━━ Raw data ━━

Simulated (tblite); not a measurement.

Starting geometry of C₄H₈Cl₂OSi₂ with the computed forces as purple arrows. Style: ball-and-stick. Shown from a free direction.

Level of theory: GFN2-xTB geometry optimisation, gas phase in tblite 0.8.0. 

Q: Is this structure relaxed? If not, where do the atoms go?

━━━

Write the data out again. Match it exactly.

Answer section:
Simulated (tblite); not a measurement.

Starting geometry of C₄H₈Cl₂OSi₂ with the computed forces as purple arrows. Style: ball-and-stick. Shown from a free direction.

Level of theory: GFN2-xTB geometry optimisation, gas phase in tblite 0.8.0. 

Q: Is this structure relaxed? If not, where do the atoms go?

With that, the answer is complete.